__________________________________________________

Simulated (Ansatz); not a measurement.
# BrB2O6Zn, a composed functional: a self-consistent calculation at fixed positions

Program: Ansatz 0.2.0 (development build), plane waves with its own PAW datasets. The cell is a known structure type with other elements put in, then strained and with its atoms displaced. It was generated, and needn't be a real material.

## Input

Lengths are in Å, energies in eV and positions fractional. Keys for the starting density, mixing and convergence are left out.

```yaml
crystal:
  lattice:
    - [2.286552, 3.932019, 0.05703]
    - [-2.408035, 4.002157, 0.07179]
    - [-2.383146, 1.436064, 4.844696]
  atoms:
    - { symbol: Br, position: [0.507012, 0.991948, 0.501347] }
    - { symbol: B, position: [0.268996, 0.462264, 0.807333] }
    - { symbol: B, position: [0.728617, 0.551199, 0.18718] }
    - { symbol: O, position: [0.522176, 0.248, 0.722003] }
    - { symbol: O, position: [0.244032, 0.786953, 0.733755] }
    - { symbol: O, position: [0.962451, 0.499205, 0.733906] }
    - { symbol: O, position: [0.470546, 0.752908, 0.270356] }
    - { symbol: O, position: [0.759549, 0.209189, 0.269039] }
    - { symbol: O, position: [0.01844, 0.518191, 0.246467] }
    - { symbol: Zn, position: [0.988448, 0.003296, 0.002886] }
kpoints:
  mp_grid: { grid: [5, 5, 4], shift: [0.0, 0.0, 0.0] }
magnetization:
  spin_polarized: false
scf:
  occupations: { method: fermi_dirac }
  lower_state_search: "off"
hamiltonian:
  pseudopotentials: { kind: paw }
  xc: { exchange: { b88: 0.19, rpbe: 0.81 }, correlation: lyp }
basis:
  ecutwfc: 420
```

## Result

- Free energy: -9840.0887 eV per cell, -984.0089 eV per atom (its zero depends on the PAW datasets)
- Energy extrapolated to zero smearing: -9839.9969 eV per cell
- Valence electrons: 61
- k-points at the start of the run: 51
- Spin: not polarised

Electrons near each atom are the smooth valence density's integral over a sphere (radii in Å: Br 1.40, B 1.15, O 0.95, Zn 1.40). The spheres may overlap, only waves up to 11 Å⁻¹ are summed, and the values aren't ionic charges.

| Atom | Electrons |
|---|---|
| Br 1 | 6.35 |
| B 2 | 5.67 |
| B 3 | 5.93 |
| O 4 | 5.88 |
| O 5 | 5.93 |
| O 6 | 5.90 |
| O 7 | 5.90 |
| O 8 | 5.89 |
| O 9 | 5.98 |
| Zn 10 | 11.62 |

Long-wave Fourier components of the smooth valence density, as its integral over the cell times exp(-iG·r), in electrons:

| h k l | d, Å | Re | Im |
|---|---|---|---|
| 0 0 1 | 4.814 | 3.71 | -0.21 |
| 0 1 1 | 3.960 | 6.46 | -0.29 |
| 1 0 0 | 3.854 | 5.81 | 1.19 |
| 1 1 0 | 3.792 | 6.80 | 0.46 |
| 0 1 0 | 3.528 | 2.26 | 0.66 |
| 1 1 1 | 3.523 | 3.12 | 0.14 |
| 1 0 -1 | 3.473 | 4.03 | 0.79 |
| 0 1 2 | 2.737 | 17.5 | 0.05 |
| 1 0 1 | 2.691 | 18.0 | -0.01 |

__________________________________________________

[ACTION ITEM]: Look at the material above and copy, word for word, its lines from the first through the one containing "Program: Ansatz 0.2.0".

[EXERCISE SOLUTION]:
Simulated (Ansatz); not a measurement.
# BrB2O6Zn, a composed functional: a self-consistent calculation at fixed positions

Program: Ansatz 0.2.0 (development build), plane waves with its own PAW datasets. The cell is a known structure type with other elements put in, then strained and with its atoms displaced. It was generated, and needn't be a real material.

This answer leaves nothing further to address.